**TASK ITEM**.
Somewhere below are a line with "Refinement at B3LYP-D3(BJ)/def2-SVP**" and a later line with "3 candidates are". Output exactly those lines and all lines between them.

**DATA TO EXAMINE**.
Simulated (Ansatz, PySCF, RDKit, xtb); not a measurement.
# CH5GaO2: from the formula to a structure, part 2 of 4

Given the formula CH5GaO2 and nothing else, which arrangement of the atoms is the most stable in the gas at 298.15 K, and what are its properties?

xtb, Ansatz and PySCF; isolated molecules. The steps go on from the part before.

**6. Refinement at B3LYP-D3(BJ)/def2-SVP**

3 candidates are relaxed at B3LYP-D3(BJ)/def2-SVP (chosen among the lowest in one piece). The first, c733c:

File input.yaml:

**EXERCISE OUTPUT**.
**6. Refinement at B3LYP-D3(BJ)/def2-SVP**

3 candidates are relaxed at B3LYP-D3(BJ)/def2-SVP (chosen among the lowest in one piece). The first, c733c:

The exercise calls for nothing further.